EXERCISE => Restrict the output to the lines below starting at the one that contains "Answer: By the" and ending at the one that contains "Labels in which", and restate them word for word, both ends included.

DATASET EXTRACT =>
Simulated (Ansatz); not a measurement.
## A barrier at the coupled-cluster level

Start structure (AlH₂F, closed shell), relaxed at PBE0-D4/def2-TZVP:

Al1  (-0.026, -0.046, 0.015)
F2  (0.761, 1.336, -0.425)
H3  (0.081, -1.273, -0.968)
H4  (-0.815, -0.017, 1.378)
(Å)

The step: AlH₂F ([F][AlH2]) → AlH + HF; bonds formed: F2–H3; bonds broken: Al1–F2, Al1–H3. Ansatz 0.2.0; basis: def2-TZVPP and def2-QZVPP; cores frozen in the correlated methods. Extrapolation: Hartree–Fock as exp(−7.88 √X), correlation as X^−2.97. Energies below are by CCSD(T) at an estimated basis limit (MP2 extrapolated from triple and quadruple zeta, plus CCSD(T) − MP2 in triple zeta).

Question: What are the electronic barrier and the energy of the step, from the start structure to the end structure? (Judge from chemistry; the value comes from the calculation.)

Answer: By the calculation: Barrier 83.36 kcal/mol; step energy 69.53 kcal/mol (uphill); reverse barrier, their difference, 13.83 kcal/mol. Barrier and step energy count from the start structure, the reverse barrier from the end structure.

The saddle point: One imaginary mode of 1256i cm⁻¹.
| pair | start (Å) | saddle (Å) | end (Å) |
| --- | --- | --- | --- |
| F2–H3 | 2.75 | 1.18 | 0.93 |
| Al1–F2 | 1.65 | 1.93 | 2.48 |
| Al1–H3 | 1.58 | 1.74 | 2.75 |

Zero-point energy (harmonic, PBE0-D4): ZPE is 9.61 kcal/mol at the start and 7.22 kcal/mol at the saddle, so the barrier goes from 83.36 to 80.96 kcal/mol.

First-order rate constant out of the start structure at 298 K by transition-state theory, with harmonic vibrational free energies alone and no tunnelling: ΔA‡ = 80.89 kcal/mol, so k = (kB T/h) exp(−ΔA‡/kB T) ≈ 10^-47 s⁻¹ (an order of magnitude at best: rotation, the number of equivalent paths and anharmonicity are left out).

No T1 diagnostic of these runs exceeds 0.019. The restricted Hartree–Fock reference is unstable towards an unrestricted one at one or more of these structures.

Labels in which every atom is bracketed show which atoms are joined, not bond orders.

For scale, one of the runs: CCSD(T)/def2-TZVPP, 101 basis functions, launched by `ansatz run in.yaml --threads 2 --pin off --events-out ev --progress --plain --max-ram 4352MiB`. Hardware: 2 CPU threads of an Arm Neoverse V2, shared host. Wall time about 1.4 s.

RESPONSE =>
Answer: By the calculation: Barrier 83.36 kcal/mol; step energy 69.53 kcal/mol (uphill); reverse barrier, their difference, 13.83 kcal/mol. Barrier and step energy count from the start structure, the reverse barrier from the end structure.

The saddle point: One imaginary mode of 1256i cm⁻¹.
| pair | start (Å) | saddle (Å) | end (Å) |
| --- | --- | --- | --- |
| F2–H3 | 2.75 | 1.18 | 0.93 |
| Al1–F2 | 1.65 | 1.93 | 2.48 |
| Al1–H3 | 1.58 | 1.74 | 2.75 |

Zero-point energy (harmonic, PBE0-D4): ZPE is 9.61 kcal/mol at the start and 7.22 kcal/mol at the saddle, so the barrier goes from 83.36 to 80.96 kcal/mol.

First-order rate constant out of the start structure at 298 K by transition-state theory, with harmonic vibrational free energies alone and no tunnelling: ΔA‡ = 80.89 kcal/mol, so k = (kB T/h) exp(−ΔA‡/kB T) ≈ 10^-47 s⁻¹ (an order of magnitude at best: rotation, the number of equivalent paths and anharmonicity are left out).

No T1 diagnostic of these runs exceeds 0.019. The restricted Hartree–Fock reference is unstable towards an unrestricted one at one or more of these structures.

Labels in which every atom is bracketed show which atoms are joined, not bond orders.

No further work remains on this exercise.